## Assigned task:
All of the records must be set down again word for word.

## Data for review:
BEGIN
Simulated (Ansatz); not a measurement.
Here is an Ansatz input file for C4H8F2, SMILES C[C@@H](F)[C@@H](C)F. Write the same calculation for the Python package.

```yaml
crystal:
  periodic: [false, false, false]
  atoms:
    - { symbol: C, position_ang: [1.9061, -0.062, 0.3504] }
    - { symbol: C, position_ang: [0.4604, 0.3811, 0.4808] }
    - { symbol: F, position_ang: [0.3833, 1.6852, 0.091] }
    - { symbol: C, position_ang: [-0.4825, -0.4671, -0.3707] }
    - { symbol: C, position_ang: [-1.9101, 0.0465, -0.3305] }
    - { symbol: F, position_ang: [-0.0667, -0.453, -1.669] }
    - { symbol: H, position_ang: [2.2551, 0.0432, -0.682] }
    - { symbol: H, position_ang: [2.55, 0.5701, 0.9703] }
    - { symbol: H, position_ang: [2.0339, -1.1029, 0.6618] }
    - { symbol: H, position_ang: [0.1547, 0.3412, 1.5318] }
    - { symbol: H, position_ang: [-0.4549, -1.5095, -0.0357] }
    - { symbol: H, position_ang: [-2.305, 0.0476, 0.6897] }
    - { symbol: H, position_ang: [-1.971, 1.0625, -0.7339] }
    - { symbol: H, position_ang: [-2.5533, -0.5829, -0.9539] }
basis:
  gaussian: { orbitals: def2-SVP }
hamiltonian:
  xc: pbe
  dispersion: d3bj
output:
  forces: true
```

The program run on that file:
END

## Response area:
Simulated (Ansatz); not a measurement.
Here is an Ansatz input file for C4H8F2, SMILES C[C@@H](F)[C@@H](C)F. Write the same calculation for the Python package.

```yaml
crystal:
  periodic: [false, false, false]
  atoms:
    - { symbol: C, position_ang: [1.9061, -0.062, 0.3504] }
    - { symbol: C, position_ang: [0.4604, 0.3811, 0.4808] }
    - { symbol: F, position_ang: [0.3833, 1.6852, 0.091] }
    - { symbol: C, position_ang: [-0.4825, -0.4671, -0.3707] }
    - { symbol: C, position_ang: [-1.9101, 0.0465, -0.3305] }
    - { symbol: F, position_ang: [-0.0667, -0.453, -1.669] }
    - { symbol: H, position_ang: [2.2551, 0.0432, -0.682] }
    - { symbol: H, position_ang: [2.55, 0.5701, 0.9703] }
    - { symbol: H, position_ang: [2.0339, -1.1029, 0.6618] }
    - { symbol: H, position_ang: [0.1547, 0.3412, 1.5318] }
    - { symbol: H, position_ang: [-0.4549, -1.5095, -0.0357] }
    - { symbol: H, position_ang: [-2.305, 0.0476, 0.6897] }
    - { symbol: H, position_ang: [-1.971, 1.0625, -0.7339] }
    - { symbol: H, position_ang: [-2.5533, -0.5829, -0.9539] }
basis:
  gaussian: { orbitals: def2-SVP }
hamiltonian:
  xc: pbe
  dispersion: d3bj
output:
  forces: true
```

The program run on that file:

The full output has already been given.